• Work request
Some of the lines below need repeating. Reproduce exactly those between the lines holding "Depth is shown" and "### Which Newman", inclusive.

• Data supplied
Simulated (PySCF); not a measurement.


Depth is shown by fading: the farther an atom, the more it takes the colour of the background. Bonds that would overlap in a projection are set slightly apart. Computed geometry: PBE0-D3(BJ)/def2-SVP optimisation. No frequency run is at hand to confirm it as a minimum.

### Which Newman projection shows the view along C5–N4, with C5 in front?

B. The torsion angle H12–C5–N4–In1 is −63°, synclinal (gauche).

• Task answer
Depth is shown by fading: the farther an atom, the more it takes the colour of the background. Bonds that would overlap in a projection are set slightly apart. Computed geometry: PBE0-D3(BJ)/def2-SVP optimisation. No frequency run is at hand to confirm it as a minimum.

### Which Newman projection shows the view along C5–N4, with C5 in front?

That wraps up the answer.